* [Brief] When you reach the entries below, transcribe each one exactly as it stands.

* [Records supplied]
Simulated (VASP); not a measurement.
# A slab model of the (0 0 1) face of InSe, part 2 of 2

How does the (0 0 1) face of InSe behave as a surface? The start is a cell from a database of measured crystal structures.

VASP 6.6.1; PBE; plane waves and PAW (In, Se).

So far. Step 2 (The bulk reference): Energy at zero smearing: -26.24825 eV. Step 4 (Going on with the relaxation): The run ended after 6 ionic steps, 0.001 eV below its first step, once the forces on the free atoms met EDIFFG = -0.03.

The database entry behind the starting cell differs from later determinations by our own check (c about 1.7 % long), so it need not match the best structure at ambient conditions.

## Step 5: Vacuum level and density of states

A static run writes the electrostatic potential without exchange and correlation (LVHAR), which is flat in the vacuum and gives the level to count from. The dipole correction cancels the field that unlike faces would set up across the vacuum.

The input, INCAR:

* [Problem solution]
Simulated (VASP); not a measurement.
# A slab model of the (0 0 1) face of InSe, part 2 of 2

How does the (0 0 1) face of InSe behave as a surface? The start is a cell from a database of measured crystal structures.

VASP 6.6.1; PBE; plane waves and PAW (In, Se).

So far. Step 2 (The bulk reference): Energy at zero smearing: -26.24825 eV. Step 4 (Going on with the relaxation): The run ended after 6 ionic steps, 0.001 eV below its first step, once the forces on the free atoms met EDIFFG = -0.03.

The database entry behind the starting cell differs from later determinations by our own check (c about 1.7 % long), so it need not match the best structure at ambient conditions.

## Step 5: Vacuum level and density of states

A static run writes the electrostatic potential without exchange and correlation (LVHAR), which is flat in the vacuum and gives the level to count from. The dipole correction cancels the field that unlike faces would set up across the vacuum.

The input, INCAR:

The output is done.